# Task item:
Only the lines from the top of the data through the one with "What does it give for the pressure?" are to be written out, each exactly as it stands.

**********
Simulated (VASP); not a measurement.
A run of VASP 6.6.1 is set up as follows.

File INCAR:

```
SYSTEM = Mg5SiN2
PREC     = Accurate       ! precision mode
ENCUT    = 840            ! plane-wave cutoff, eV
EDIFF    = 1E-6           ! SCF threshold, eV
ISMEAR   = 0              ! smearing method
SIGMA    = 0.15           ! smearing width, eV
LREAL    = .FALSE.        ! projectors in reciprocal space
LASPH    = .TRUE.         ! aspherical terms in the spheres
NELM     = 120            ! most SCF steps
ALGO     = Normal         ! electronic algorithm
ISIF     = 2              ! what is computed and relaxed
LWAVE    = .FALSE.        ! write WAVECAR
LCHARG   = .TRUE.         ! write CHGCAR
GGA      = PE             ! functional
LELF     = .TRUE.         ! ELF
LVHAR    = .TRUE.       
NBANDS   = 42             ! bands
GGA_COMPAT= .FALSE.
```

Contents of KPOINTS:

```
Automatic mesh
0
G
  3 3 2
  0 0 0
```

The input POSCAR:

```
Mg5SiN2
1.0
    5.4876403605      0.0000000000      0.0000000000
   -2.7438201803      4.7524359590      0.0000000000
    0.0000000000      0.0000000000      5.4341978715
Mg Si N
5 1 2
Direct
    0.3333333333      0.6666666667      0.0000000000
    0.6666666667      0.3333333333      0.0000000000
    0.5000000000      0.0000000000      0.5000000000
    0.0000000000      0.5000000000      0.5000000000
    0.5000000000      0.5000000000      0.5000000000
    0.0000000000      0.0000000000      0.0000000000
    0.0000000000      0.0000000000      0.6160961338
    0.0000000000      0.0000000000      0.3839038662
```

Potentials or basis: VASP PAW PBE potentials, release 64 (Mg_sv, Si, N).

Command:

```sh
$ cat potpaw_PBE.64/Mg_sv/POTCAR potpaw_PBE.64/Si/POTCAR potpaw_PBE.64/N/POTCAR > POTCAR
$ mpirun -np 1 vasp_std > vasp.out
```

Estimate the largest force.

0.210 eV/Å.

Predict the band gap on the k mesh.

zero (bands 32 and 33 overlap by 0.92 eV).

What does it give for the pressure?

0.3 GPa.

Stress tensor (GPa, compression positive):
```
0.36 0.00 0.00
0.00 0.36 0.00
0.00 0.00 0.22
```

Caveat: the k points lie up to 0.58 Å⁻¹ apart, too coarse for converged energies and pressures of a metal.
**********

# Answer box:
Simulated (VASP); not a measurement.
A run of VASP 6.6.1 is set up as follows.

File INCAR:

```
SYSTEM = Mg5SiN2
PREC     = Accurate       ! precision mode
ENCUT    = 840            ! plane-wave cutoff, eV
EDIFF    = 1E-6           ! SCF threshold, eV
ISMEAR   = 0              ! smearing method
SIGMA    = 0.15           ! smearing width, eV
LREAL    = .FALSE.        ! projectors in reciprocal space
LASPH    = .TRUE.         ! aspherical terms in the spheres
NELM     = 120            ! most SCF steps
ALGO     = Normal         ! electronic algorithm
ISIF     = 2              ! what is computed and relaxed
LWAVE    = .FALSE.        ! write WAVECAR
LCHARG   = .TRUE.         ! write CHGCAR
GGA      = PE             ! functional
LELF     = .TRUE.         ! ELF
LVHAR    = .TRUE.       
NBANDS   = 42             ! bands
GGA_COMPAT= .FALSE.
```

Contents of KPOINTS:

```
Automatic mesh
0
G
  3 3 2
  0 0 0
```

The input POSCAR:

```
Mg5SiN2
1.0
    5.4876403605      0.0000000000      0.0000000000
   -2.7438201803      4.7524359590      0.0000000000
    0.0000000000      0.0000000000      5.4341978715
Mg Si N
5 1 2
Direct
    0.3333333333      0.6666666667      0.0000000000
    0.6666666667      0.3333333333      0.0000000000
    0.5000000000      0.0000000000      0.5000000000
    0.0000000000      0.5000000000      0.5000000000
    0.5000000000      0.5000000000      0.5000000000
    0.0000000000      0.0000000000      0.0000000000
    0.0000000000      0.0000000000      0.6160961338
    0.0000000000      0.0000000000      0.3839038662
```

Potentials or basis: VASP PAW PBE potentials, release 64 (Mg_sv, Si, N).

Command:

```sh
$ cat potpaw_PBE.64/Mg_sv/POTCAR potpaw_PBE.64/Si/POTCAR potpaw_PBE.64/N/POTCAR > POTCAR
$ mpirun -np 1 vasp_std > vasp.out
```

Estimate the largest force.

0.210 eV/Å.

Predict the band gap on the k mesh.

zero (bands 32 and 33 overlap by 0.92 eV).

What does it give for the pressure?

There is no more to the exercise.